**WORK TASK**
Using the entries below, output each line exactly from the first through the one that contains "Level: TPSS/def2-SVP high-spin, broken-symmetry".

#### ENTRIES SUPPLIED ####

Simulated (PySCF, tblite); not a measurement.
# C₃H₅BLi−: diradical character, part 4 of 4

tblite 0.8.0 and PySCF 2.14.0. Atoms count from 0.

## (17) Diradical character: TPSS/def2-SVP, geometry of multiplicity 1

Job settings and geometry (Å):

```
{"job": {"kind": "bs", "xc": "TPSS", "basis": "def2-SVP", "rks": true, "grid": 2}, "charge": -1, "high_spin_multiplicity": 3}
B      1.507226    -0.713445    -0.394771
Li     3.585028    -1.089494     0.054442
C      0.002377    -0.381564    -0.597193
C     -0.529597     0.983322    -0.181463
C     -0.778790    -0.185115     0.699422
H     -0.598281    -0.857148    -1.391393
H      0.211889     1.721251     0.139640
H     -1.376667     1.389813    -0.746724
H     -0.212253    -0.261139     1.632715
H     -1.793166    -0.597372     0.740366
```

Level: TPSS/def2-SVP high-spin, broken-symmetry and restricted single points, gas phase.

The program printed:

####

**ANSWER SECTION**
Simulated (PySCF, tblite); not a measurement.
# C₃H₅BLi−: diradical character, part 4 of 4

tblite 0.8.0 and PySCF 2.14.0. Atoms count from 0.

## (17) Diradical character: TPSS/def2-SVP, geometry of multiplicity 1

Job settings and geometry (Å):

```
{"job": {"kind": "bs", "xc": "TPSS", "basis": "def2-SVP", "rks": true, "grid": 2}, "charge": -1, "high_spin_multiplicity": 3}
B      1.507226    -0.713445    -0.394771
Li     3.585028    -1.089494     0.054442
C      0.002377    -0.381564    -0.597193
C     -0.529597     0.983322    -0.181463
C     -0.778790    -0.185115     0.699422
H     -0.598281    -0.857148    -1.391393
H      0.211889     1.721251     0.139640
H     -1.376667     1.389813    -0.746724
H     -0.212253    -0.261139     1.632715
H     -1.793166    -0.597372     0.740366
```

Level: TPSS/def2-SVP high-spin, broken-symmetry and restricted single points, gas phase.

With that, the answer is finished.